Work order
The full set of entries below must be returned exactly as shown.

··· Recorded data
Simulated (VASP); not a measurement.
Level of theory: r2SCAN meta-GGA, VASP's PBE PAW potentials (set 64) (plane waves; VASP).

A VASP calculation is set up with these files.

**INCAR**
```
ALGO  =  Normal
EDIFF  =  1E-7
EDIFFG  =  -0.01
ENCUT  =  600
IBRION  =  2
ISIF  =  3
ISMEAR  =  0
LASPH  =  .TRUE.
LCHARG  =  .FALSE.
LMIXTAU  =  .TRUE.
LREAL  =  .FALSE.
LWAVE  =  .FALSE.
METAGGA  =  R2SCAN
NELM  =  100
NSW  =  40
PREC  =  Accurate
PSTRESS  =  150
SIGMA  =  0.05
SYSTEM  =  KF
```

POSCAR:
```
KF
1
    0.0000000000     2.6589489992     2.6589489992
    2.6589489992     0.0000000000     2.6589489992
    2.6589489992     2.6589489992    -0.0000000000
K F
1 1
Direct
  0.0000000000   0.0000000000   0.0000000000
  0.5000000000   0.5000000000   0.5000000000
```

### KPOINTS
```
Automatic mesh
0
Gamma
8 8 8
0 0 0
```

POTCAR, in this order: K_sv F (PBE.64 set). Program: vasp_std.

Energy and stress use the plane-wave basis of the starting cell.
······

Task output
Simulated (VASP); not a measurement.
Level of theory: r2SCAN meta-GGA, VASP's PBE PAW potentials (set 64) (plane waves; VASP).

A VASP calculation is set up with these files.

**INCAR**
```
ALGO  =  Normal
EDIFF  =  1E-7
EDIFFG  =  -0.01
ENCUT  =  600
IBRION  =  2
ISIF  =  3
ISMEAR  =  0
LASPH  =  .TRUE.
LCHARG  =  .FALSE.
LMIXTAU  =  .TRUE.
LREAL  =  .FALSE.
LWAVE  =  .FALSE.
METAGGA  =  R2SCAN
NELM  =  100
NSW  =  40
PREC  =  Accurate
PSTRESS  =  150
SIGMA  =  0.05
SYSTEM  =  KF
```

POSCAR:
```
KF
1
    0.0000000000     2.6589489992     2.6589489992
    2.6589489992     0.0000000000     2.6589489992
    2.6589489992     2.6589489992    -0.0000000000
K F
1 1
Direct
  0.0000000000   0.0000000000   0.0000000000
  0.5000000000   0.5000000000   0.5000000000
```

### KPOINTS
```
Automatic mesh
0
Gamma
8 8 8
0 0 0
```

POTCAR, in this order: K_sv F (PBE.64 set). Program: vasp_std.

Energy and stress use the plane-wave basis of the starting cell.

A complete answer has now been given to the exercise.